**Assigned task:**
Give back all the data exactly, line by line.

**Given data:**
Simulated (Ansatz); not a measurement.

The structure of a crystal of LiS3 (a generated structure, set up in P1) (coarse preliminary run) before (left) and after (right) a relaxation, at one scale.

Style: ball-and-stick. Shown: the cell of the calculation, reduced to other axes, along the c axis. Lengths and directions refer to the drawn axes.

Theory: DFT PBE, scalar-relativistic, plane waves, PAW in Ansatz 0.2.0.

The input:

**Answer space:**
Simulated (Ansatz); not a measurement.

The structure of a crystal of LiS3 (a generated structure, set up in P1) (coarse preliminary run) before (left) and after (right) a relaxation, at one scale.

Style: ball-and-stick. Shown: the cell of the calculation, reduced to other axes, along the c axis. Lengths and directions refer to the drawn axes.

Theory: DFT PBE, scalar-relativistic, plane waves, PAW in Ansatz 0.2.0.

The input:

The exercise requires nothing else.